Write out, word for word, the part of the listing below that opens with the line containing "### Step 2. Zone-centre response" and closes with the line containing "Numbers of over", keeping both of those lines and adding no others.

:::

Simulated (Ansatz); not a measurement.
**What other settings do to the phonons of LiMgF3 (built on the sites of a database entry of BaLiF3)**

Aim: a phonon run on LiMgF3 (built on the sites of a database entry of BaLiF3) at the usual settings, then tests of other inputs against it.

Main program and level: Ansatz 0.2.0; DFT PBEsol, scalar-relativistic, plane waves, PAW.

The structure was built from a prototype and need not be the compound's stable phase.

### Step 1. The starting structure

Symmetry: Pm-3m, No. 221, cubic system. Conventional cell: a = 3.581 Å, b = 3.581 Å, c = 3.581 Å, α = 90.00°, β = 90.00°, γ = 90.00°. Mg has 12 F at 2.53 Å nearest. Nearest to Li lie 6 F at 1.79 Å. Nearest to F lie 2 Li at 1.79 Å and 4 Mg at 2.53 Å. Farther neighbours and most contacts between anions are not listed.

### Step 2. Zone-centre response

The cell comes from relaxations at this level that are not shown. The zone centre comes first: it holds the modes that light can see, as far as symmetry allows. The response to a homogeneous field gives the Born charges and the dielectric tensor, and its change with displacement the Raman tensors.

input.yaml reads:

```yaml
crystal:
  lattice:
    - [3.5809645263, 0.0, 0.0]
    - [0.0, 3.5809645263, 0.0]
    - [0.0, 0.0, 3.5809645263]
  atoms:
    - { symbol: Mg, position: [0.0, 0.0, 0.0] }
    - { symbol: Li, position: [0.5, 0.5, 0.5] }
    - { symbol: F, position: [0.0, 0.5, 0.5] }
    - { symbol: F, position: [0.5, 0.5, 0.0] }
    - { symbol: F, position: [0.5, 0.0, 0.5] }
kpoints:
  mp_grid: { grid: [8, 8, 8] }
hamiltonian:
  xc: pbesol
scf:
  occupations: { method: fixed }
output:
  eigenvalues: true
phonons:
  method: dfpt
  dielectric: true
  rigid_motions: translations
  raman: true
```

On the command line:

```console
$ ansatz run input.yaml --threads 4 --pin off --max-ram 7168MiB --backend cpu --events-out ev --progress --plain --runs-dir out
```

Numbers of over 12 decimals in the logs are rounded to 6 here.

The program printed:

:::

Answer box:
### Step 2. Zone-centre response

The cell comes from relaxations at this level that are not shown. The zone centre comes first: it holds the modes that light can see, as far as symmetry allows. The response to a homogeneous field gives the Born charges and the dielectric tensor, and its change with displacement the Raman tensors.

input.yaml reads:

```yaml
crystal:
  lattice:
    - [3.5809645263, 0.0, 0.0]
    - [0.0, 3.5809645263, 0.0]
    - [0.0, 0.0, 3.5809645263]
  atoms:
    - { symbol: Mg, position: [0.0, 0.0, 0.0] }
    - { symbol: Li, position: [0.5, 0.5, 0.5] }
    - { symbol: F, position: [0.0, 0.5, 0.5] }
    - { symbol: F, position: [0.5, 0.5, 0.0] }
    - { symbol: F, position: [0.5, 0.0, 0.5] }
kpoints:
  mp_grid: { grid: [8, 8, 8] }
hamiltonian:
  xc: pbesol
scf:
  occupations: { method: fixed }
output:
  eigenvalues: true
phonons:
  method: dfpt
  dielectric: true
  rigid_motions: translations
  raman: true
```

On the command line:

```console
$ ansatz run input.yaml --threads 4 --pin off --max-ram 7168MiB --backend cpu --events-out ev --progress --plain --runs-dir out
```

Numbers of over 12 decimals in the logs are rounded to 6 here.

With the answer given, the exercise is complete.